**DATA TO EXAMINE**
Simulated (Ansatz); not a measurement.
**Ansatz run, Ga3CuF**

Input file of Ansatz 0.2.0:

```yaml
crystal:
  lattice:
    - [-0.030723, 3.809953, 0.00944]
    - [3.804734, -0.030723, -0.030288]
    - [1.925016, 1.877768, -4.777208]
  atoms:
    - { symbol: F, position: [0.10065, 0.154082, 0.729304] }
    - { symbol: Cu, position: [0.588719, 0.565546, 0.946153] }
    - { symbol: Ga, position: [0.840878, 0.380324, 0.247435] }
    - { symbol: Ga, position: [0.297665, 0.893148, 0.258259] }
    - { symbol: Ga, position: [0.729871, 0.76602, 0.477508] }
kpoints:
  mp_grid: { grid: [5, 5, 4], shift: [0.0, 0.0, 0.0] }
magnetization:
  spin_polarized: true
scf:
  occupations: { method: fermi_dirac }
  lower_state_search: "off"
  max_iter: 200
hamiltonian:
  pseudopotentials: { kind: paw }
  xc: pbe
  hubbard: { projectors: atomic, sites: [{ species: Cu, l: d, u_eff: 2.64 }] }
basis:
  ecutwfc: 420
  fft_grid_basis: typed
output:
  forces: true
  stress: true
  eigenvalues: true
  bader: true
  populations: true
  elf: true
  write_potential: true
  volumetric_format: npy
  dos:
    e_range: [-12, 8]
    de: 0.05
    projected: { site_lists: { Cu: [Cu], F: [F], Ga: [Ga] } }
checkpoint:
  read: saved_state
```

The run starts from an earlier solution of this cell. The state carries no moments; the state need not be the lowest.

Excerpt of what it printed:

**ASSIGNED TASK**
In exact wording, restate the lines of the data above from the first through the one holding "The run starts", and stop after that line.

**TASK ANSWER**
Simulated (Ansatz); not a measurement.
**Ansatz run, Ga3CuF**

Input file of Ansatz 0.2.0:

```yaml
crystal:
  lattice:
    - [-0.030723, 3.809953, 0.00944]
    - [3.804734, -0.030723, -0.030288]
    - [1.925016, 1.877768, -4.777208]
  atoms:
    - { symbol: F, position: [0.10065, 0.154082, 0.729304] }
    - { symbol: Cu, position: [0.588719, 0.565546, 0.946153] }
    - { symbol: Ga, position: [0.840878, 0.380324, 0.247435] }
    - { symbol: Ga, position: [0.297665, 0.893148, 0.258259] }
    - { symbol: Ga, position: [0.729871, 0.76602, 0.477508] }
kpoints:
  mp_grid: { grid: [5, 5, 4], shift: [0.0, 0.0, 0.0] }
magnetization:
  spin_polarized: true
scf:
  occupations: { method: fermi_dirac }
  lower_state_search: "off"
  max_iter: 200
hamiltonian:
  pseudopotentials: { kind: paw }
  xc: pbe
  hubbard: { projectors: atomic, sites: [{ species: Cu, l: d, u_eff: 2.64 }] }
basis:
  ecutwfc: 420
  fft_grid_basis: typed
output:
  forces: true
  stress: true
  eigenvalues: true
  bader: true
  populations: true
  elf: true
  write_potential: true
  volumetric_format: npy
  dos:
    e_range: [-12, 8]
    de: 0.05
    projected: { site_lists: { Cu: [Cu], F: [F], Ga: [Ga] } }
checkpoint:
  read: saved_state
```

The run starts from an earlier solution of this cell. The state carries no moments; the state need not be the lowest.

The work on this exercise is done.